## Data provided
BEGIN
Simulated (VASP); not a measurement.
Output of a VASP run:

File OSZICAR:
END

## Work request
Starting at the top of the data above, repeat every line exactly until the line containing "Output of a" has been given, then stop.

## Task output
Simulated (VASP); not a measurement.
Output of a VASP run:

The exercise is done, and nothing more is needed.